| Assignment |
Begin at the top of the following data. Copy each line exactly until you have copied the line containing "3.397 | 2.0826 |".

————————

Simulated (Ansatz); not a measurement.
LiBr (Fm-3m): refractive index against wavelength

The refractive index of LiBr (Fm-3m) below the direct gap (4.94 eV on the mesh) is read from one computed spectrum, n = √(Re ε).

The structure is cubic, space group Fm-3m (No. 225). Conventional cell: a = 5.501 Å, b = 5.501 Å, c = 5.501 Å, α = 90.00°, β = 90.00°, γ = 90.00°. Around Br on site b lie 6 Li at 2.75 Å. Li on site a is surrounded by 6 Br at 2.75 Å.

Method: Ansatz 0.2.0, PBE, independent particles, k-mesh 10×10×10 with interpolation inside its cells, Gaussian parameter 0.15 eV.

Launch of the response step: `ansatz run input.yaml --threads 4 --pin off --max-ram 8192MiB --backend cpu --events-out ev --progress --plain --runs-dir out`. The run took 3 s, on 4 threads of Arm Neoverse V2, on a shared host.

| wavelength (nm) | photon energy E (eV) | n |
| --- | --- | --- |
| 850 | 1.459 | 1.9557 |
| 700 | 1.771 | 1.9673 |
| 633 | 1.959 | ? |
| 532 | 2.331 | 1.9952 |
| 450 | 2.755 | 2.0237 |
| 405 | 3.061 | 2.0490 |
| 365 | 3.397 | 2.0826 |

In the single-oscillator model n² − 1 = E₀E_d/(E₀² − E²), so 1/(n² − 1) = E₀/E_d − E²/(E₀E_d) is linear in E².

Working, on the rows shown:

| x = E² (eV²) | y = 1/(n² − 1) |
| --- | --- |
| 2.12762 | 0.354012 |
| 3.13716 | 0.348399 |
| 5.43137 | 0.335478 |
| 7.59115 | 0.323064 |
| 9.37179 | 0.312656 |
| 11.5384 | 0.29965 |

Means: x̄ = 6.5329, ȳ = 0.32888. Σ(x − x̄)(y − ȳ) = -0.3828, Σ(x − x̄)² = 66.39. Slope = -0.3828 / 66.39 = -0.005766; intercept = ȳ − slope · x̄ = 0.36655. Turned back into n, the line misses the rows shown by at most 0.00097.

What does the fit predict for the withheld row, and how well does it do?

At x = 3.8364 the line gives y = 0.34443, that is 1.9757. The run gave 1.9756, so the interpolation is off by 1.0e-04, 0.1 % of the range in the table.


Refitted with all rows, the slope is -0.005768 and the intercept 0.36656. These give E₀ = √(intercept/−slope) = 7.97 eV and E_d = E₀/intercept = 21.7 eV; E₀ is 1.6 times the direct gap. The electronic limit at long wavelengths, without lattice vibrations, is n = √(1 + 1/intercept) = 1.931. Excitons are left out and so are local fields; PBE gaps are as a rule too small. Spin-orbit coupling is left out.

————————

| Exercise output |
Simulated (Ansatz); not a measurement.
LiBr (Fm-3m): refractive index against wavelength

The refractive index of LiBr (Fm-3m) below the direct gap (4.94 eV on the mesh) is read from one computed spectrum, n = √(Re ε).

The structure is cubic, space group Fm-3m (No. 225). Conventional cell: a = 5.501 Å, b = 5.501 Å, c = 5.501 Å, α = 90.00°, β = 90.00°, γ = 90.00°. Around Br on site b lie 6 Li at 2.75 Å. Li on site a is surrounded by 6 Br at 2.75 Å.

Method: Ansatz 0.2.0, PBE, independent particles, k-mesh 10×10×10 with interpolation inside its cells, Gaussian parameter 0.15 eV.

Launch of the response step: `ansatz run input.yaml --threads 4 --pin off --max-ram 8192MiB --backend cpu --events-out ev --progress --plain --runs-dir out`. The run took 3 s, on 4 threads of Arm Neoverse V2, on a shared host.

| wavelength (nm) | photon energy E (eV) | n |
| --- | --- | --- |
| 850 | 1.459 | 1.9557 |
| 700 | 1.771 | 1.9673 |
| 633 | 1.959 | ? |
| 532 | 2.331 | 1.9952 |
| 450 | 2.755 | 2.0237 |
| 405 | 3.061 | 2.0490 |
| 365 | 3.397 | 2.0826 |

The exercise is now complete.